● **Work instruction**
Provide an exact reproduction of every entry.

● **Record set**
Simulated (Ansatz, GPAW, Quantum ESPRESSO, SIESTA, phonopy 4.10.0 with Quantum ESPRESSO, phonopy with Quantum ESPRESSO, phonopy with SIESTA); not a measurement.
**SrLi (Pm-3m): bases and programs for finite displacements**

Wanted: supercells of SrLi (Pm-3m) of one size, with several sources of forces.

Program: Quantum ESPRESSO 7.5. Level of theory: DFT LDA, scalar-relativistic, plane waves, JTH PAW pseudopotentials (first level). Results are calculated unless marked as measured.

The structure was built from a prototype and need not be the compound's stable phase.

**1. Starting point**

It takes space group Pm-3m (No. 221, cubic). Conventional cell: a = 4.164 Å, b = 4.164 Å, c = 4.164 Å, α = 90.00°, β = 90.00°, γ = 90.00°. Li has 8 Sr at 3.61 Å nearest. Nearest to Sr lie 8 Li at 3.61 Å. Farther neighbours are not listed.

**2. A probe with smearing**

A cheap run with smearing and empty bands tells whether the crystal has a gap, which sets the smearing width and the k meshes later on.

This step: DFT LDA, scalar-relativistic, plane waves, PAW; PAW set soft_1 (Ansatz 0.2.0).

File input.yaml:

● **Written response**
Simulated (Ansatz, GPAW, Quantum ESPRESSO, SIESTA, phonopy 4.10.0 with Quantum ESPRESSO, phonopy with Quantum ESPRESSO, phonopy with SIESTA); not a measurement.
**SrLi (Pm-3m): bases and programs for finite displacements**

Wanted: supercells of SrLi (Pm-3m) of one size, with several sources of forces.

Program: Quantum ESPRESSO 7.5. Level of theory: DFT LDA, scalar-relativistic, plane waves, JTH PAW pseudopotentials (first level). Results are calculated unless marked as measured.

The structure was built from a prototype and need not be the compound's stable phase.

**1. Starting point**

It takes space group Pm-3m (No. 221, cubic). Conventional cell: a = 4.164 Å, b = 4.164 Å, c = 4.164 Å, α = 90.00°, β = 90.00°, γ = 90.00°. Li has 8 Sr at 3.61 Å nearest. Nearest to Sr lie 8 Li at 3.61 Å. Farther neighbours are not listed.

**2. A probe with smearing**

A cheap run with smearing and empty bands tells whether the crystal has a gap, which sets the smearing width and the k meshes later on.

This step: DFT LDA, scalar-relativistic, plane waves, PAW; PAW set soft_1 (Ansatz 0.2.0).

File input.yaml:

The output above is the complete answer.